== Work instruction ==
Your output should be the entries below, exact in every detail.

Dataset entries START
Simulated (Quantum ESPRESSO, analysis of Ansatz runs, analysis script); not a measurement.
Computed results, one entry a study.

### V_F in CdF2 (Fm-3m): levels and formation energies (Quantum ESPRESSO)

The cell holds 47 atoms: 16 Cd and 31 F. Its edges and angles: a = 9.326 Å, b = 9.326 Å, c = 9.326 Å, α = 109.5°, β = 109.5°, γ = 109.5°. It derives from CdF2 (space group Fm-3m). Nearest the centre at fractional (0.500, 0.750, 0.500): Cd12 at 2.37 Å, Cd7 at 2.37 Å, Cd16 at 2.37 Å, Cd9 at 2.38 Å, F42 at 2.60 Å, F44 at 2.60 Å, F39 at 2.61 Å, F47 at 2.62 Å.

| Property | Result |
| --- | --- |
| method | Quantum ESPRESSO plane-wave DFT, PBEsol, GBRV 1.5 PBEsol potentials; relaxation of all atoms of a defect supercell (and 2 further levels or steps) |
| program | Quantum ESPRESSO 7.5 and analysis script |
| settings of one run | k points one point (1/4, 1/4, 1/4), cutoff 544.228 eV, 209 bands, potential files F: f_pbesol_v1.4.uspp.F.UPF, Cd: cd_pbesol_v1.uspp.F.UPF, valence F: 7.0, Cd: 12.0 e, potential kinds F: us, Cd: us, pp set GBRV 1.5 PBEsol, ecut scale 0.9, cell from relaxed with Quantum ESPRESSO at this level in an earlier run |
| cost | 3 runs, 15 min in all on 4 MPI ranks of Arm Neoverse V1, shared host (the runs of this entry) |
Dataset entries END

== Result ==
Simulated (Quantum ESPRESSO, analysis of Ansatz runs, analysis script); not a measurement.
Computed results, one entry a study.

### V_F in CdF2 (Fm-3m): levels and formation energies (Quantum ESPRESSO)

The cell holds 47 atoms: 16 Cd and 31 F. Its edges and angles: a = 9.326 Å, b = 9.326 Å, c = 9.326 Å, α = 109.5°, β = 109.5°, γ = 109.5°. It derives from CdF2 (space group Fm-3m). Nearest the centre at fractional (0.500, 0.750, 0.500): Cd12 at 2.37 Å, Cd7 at 2.37 Å, Cd16 at 2.37 Å, Cd9 at 2.38 Å, F42 at 2.60 Å, F44 at 2.60 Å, F39 at 2.61 Å, F47 at 2.62 Å.

| Property | Result |
| --- | --- |
| method | Quantum ESPRESSO plane-wave DFT, PBEsol, GBRV 1.5 PBEsol potentials; relaxation of all atoms of a defect supercell (and 2 further levels or steps) |
| program | Quantum ESPRESSO 7.5 and analysis script |
| settings of one run | k points one point (1/4, 1/4, 1/4), cutoff 544.228 eV, 209 bands, potential files F: f_pbesol_v1.4.uspp.F.UPF, Cd: cd_pbesol_v1.uspp.F.UPF, valence F: 7.0, Cd: 12.0 e, potential kinds F: us, Cd: us, pp set GBRV 1.5 PBEsol, ecut scale 0.9, cell from relaxed with Quantum ESPRESSO at this level in an earlier run |
| cost | 3 runs, 15 min in all on 4 MPI ranks of Arm Neoverse V1, shared host (the runs of this entry) |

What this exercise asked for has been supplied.